| Given records |
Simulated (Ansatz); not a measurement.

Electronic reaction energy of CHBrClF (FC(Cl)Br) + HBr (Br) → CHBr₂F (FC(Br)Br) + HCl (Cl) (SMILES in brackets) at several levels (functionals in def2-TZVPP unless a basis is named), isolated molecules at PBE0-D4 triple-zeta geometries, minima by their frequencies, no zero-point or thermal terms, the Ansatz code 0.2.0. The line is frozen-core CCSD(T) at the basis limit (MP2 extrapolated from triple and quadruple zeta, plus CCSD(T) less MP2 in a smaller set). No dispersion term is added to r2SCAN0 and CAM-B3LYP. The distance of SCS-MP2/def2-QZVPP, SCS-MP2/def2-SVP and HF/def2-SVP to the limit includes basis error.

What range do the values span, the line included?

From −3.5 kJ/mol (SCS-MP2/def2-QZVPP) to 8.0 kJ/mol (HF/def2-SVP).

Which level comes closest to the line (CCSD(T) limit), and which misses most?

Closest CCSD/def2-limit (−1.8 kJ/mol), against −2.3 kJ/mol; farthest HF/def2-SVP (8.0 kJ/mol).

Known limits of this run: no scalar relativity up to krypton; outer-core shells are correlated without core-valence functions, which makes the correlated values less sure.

| Requirement |
Print, from the entries above, the line with "From −3.5 kJ/mol", the line with "Closest CCSD/def2-limit (−1.8" and all lines between them, exactly and with nothing else.

| Your solution |
From −3.5 kJ/mol (SCS-MP2/def2-QZVPP) to 8.0 kJ/mol (HF/def2-SVP).

Which level comes closest to the line (CCSD(T) limit), and which misses most?

Closest CCSD/def2-limit (−1.8 kJ/mol), against −2.3 kJ/mol; farthest HF/def2-SVP (8.0 kJ/mol).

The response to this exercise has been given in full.